> **Requirement**: Working from the records below, repeat exactly the lines starting at the line that contains "Ansatz 0.2.0; DFT" and ending at the line that contains "So far, conductance", inclusive.

..........
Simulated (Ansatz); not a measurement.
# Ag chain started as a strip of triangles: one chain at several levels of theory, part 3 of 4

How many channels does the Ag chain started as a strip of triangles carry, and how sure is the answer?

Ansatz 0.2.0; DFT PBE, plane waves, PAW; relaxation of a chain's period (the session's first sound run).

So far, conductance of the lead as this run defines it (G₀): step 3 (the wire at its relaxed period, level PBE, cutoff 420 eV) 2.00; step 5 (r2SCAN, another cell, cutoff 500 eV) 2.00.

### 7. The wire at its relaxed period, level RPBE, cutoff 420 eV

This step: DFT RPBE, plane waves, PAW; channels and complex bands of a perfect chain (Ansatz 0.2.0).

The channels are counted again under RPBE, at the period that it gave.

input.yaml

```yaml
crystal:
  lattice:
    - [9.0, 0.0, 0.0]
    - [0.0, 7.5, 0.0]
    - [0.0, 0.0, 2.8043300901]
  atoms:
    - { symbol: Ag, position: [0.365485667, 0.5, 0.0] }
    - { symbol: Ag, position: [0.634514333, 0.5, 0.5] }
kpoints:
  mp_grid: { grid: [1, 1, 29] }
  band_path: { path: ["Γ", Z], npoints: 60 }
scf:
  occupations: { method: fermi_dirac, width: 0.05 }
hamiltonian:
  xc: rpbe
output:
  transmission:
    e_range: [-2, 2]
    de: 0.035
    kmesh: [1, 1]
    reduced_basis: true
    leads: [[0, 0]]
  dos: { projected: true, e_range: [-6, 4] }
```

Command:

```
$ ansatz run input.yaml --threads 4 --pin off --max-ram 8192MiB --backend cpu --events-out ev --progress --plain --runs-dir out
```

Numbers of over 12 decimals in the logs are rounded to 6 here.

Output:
..........

> **Your solution**:
Ansatz 0.2.0; DFT PBE, plane waves, PAW; relaxation of a chain's period (the session's first sound run).

So far, conductance of the lead as this run defines it (G₀): step 3 (the wire at its relaxed period, level PBE, cutoff 420 eV) 2.00; step 5 (r2SCAN, another cell, cutoff 500 eV) 2.00.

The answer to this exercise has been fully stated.